[ASSIGNMENT]: Return every entry below without altering a word.

[INFORMATION GIVEN]:
######

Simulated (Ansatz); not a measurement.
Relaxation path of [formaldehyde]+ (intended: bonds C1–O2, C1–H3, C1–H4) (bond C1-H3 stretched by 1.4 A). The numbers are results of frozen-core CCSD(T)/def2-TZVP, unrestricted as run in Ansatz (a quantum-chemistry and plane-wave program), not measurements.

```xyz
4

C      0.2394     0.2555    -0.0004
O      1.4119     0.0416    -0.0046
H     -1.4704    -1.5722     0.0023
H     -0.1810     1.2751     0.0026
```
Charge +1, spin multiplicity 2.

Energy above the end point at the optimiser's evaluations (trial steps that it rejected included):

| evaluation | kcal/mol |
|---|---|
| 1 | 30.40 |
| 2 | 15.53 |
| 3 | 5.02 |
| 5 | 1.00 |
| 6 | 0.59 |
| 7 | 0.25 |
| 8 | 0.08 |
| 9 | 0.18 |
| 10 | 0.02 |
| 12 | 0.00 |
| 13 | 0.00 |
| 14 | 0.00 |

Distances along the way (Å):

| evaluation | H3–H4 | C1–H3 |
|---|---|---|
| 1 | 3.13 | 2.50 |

######

[SOLUTION]:
Simulated (Ansatz); not a measurement.
Relaxation path of [formaldehyde]+ (intended: bonds C1–O2, C1–H3, C1–H4) (bond C1-H3 stretched by 1.4 A). The numbers are results of frozen-core CCSD(T)/def2-TZVP, unrestricted as run in Ansatz (a quantum-chemistry and plane-wave program), not measurements.

```xyz
4

C      0.2394     0.2555    -0.0004
O      1.4119     0.0416    -0.0046
H     -1.4704    -1.5722     0.0023
H     -0.1810     1.2751     0.0026
```
Charge +1, spin multiplicity 2.

Energy above the end point at the optimiser's evaluations (trial steps that it rejected included):

| evaluation | kcal/mol |
|---|---|
| 1 | 30.40 |
| 2 | 15.53 |
| 3 | 5.02 |
| 5 | 1.00 |
| 6 | 0.59 |
| 7 | 0.25 |
| 8 | 0.08 |
| 9 | 0.18 |
| 10 | 0.02 |
| 12 | 0.00 |
| 13 | 0.00 |
| 14 | 0.00 |

Distances along the way (Å):

| evaluation | H3–H4 | C1–H3 |
|---|---|---|
| 1 | 3.13 | 2.50 |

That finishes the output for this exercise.